Every line from the first one in the listing down to the line with "Solution. It falls" should be restated word for word.

***** Extracted entries *****
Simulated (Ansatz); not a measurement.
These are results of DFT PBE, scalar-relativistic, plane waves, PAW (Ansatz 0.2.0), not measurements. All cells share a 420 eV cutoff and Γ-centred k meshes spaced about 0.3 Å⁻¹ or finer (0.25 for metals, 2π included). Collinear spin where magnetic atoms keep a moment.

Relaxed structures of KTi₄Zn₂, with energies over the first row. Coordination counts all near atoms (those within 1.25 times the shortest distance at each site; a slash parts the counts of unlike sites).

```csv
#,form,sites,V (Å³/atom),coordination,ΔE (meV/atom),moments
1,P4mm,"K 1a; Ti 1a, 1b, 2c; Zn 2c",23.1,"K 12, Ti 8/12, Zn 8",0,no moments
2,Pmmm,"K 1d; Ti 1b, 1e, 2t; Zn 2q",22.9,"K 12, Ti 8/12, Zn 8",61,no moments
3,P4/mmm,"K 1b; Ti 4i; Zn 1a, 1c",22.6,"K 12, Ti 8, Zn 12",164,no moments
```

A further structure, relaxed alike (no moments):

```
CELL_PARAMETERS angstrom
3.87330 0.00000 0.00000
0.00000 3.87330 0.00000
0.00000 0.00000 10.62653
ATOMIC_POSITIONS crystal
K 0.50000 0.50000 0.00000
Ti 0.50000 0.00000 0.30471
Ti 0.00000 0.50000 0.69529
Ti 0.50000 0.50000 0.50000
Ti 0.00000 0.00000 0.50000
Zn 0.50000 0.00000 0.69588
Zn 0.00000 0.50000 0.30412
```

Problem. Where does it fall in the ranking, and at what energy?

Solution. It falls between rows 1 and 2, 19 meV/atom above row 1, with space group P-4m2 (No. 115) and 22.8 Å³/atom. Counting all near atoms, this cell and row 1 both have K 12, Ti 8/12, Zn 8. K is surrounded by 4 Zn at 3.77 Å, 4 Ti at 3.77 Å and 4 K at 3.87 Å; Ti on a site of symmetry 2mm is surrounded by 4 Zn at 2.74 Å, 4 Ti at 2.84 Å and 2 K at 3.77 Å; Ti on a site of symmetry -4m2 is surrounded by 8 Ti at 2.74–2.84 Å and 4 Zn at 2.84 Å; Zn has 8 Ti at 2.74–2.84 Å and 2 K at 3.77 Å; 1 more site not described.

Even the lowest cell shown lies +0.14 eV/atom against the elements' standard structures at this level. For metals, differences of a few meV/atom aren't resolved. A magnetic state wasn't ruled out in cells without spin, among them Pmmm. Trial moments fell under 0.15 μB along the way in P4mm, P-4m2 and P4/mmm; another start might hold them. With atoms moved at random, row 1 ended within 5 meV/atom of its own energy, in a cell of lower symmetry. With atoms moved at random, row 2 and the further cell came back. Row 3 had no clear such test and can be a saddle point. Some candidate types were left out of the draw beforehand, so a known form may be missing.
*****

▸ Exercise solution:
Simulated (Ansatz); not a measurement.
These are results of DFT PBE, scalar-relativistic, plane waves, PAW (Ansatz 0.2.0), not measurements. All cells share a 420 eV cutoff and Γ-centred k meshes spaced about 0.3 Å⁻¹ or finer (0.25 for metals, 2π included). Collinear spin where magnetic atoms keep a moment.

Relaxed structures of KTi₄Zn₂, with energies over the first row. Coordination counts all near atoms (those within 1.25 times the shortest distance at each site; a slash parts the counts of unlike sites).

```csv
#,form,sites,V (Å³/atom),coordination,ΔE (meV/atom),moments
1,P4mm,"K 1a; Ti 1a, 1b, 2c; Zn 2c",23.1,"K 12, Ti 8/12, Zn 8",0,no moments
2,Pmmm,"K 1d; Ti 1b, 1e, 2t; Zn 2q",22.9,"K 12, Ti 8/12, Zn 8",61,no moments
3,P4/mmm,"K 1b; Ti 4i; Zn 1a, 1c",22.6,"K 12, Ti 8, Zn 12",164,no moments
```

A further structure, relaxed alike (no moments):

```
CELL_PARAMETERS angstrom
3.87330 0.00000 0.00000
0.00000 3.87330 0.00000
0.00000 0.00000 10.62653
ATOMIC_POSITIONS crystal
K 0.50000 0.50000 0.00000
Ti 0.50000 0.00000 0.30471
Ti 0.00000 0.50000 0.69529
Ti 0.50000 0.50000 0.50000
Ti 0.00000 0.00000 0.50000
Zn 0.50000 0.00000 0.69588
Zn 0.00000 0.50000 0.30412
```

Problem. Where does it fall in the ranking, and at what energy?

Solution. It falls between rows 1 and 2, 19 meV/atom above row 1, with space group P-4m2 (No. 115) and 22.8 Å³/atom. Counting all near atoms, this cell and row 1 both have K 12, Ti 8/12, Zn 8. K is surrounded by 4 Zn at 3.77 Å, 4 Ti at 3.77 Å and 4 K at 3.87 Å; Ti on a site of symmetry 2mm is surrounded by 4 Zn at 2.74 Å, 4 Ti at 2.84 Å and 2 K at 3.77 Å; Ti on a site of symmetry -4m2 is surrounded by 8 Ti at 2.74–2.84 Å and 4 Zn at 2.84 Å; Zn has 8 Ti at 2.74–2.84 Å and 2 K at 3.77 Å; 1 more site not described.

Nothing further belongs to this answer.